Work request:
Word for word, restate every entry that follows.

────

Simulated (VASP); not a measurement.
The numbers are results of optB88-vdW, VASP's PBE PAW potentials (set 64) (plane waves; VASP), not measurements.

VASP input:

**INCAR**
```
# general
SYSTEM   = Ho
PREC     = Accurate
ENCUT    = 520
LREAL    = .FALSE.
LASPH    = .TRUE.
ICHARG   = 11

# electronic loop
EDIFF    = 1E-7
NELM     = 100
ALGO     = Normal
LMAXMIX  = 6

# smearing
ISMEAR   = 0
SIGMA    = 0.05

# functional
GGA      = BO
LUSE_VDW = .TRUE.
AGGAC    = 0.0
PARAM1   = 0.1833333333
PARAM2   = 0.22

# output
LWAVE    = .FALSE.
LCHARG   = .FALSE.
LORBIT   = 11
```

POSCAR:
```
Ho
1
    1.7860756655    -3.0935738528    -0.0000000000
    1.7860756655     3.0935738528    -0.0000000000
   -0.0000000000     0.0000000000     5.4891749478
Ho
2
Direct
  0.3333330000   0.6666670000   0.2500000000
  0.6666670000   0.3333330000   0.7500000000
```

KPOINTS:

────

Response box:
Simulated (VASP); not a measurement.
The numbers are results of optB88-vdW, VASP's PBE PAW potentials (set 64) (plane waves; VASP), not measurements.

VASP input:

**INCAR**
```
# general
SYSTEM   = Ho
PREC     = Accurate
ENCUT    = 520
LREAL    = .FALSE.
LASPH    = .TRUE.
ICHARG   = 11

# electronic loop
EDIFF    = 1E-7
NELM     = 100
ALGO     = Normal
LMAXMIX  = 6

# smearing
ISMEAR   = 0
SIGMA    = 0.05

# functional
GGA      = BO
LUSE_VDW = .TRUE.
AGGAC    = 0.0
PARAM1   = 0.1833333333
PARAM2   = 0.22

# output
LWAVE    = .FALSE.
LCHARG   = .FALSE.
LORBIT   = 11
```

POSCAR:
```
Ho
1
    1.7860756655    -3.0935738528    -0.0000000000
    1.7860756655     3.0935738528    -0.0000000000
   -0.0000000000     0.0000000000     5.4891749478
Ho
2
Direct
  0.3333330000   0.6666670000   0.2500000000
  0.6666670000   0.3333330000   0.7500000000
```

KPOINTS:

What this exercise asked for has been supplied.